Work instruction -> Take the data below. Output it exactly from its first line through the line containing "(1) 0.0 GPa.".

Supplied entries ->
^^^^^^^^
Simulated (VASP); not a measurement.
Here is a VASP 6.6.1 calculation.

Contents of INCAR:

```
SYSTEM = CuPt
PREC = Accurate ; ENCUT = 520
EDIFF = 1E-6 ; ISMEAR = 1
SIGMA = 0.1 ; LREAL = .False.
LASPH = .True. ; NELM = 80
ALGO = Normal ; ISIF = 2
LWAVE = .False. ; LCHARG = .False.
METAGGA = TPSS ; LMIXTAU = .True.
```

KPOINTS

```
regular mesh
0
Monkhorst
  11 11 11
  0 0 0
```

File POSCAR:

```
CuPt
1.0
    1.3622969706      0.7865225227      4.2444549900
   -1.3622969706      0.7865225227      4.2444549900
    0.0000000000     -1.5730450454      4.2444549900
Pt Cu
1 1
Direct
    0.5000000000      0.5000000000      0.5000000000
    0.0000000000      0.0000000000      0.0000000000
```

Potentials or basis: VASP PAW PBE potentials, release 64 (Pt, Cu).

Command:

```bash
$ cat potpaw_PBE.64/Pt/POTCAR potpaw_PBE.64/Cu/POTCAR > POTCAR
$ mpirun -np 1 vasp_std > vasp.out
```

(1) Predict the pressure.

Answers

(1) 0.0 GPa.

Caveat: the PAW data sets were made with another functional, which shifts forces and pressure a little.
^^^^^^^^

Exercise result ->
Simulated (VASP); not a measurement.
Here is a VASP 6.6.1 calculation.

Contents of INCAR:

```
SYSTEM = CuPt
PREC = Accurate ; ENCUT = 520
EDIFF = 1E-6 ; ISMEAR = 1
SIGMA = 0.1 ; LREAL = .False.
LASPH = .True. ; NELM = 80
ALGO = Normal ; ISIF = 2
LWAVE = .False. ; LCHARG = .False.
METAGGA = TPSS ; LMIXTAU = .True.
```

KPOINTS

```
regular mesh
0
Monkhorst
  11 11 11
  0 0 0
```

File POSCAR:

```
CuPt
1.0
    1.3622969706      0.7865225227      4.2444549900
   -1.3622969706      0.7865225227      4.2444549900
    0.0000000000     -1.5730450454      4.2444549900
Pt Cu
1 1
Direct
    0.5000000000      0.5000000000      0.5000000000
    0.0000000000      0.0000000000      0.0000000000
```

Potentials or basis: VASP PAW PBE potentials, release 64 (Pt, Cu).

Command:

```bash
$ cat potpaw_PBE.64/Pt/POTCAR potpaw_PBE.64/Cu/POTCAR > POTCAR
$ mpirun -np 1 vasp_std > vasp.out
```

(1) Predict the pressure.

Answers

(1) 0.0 GPa.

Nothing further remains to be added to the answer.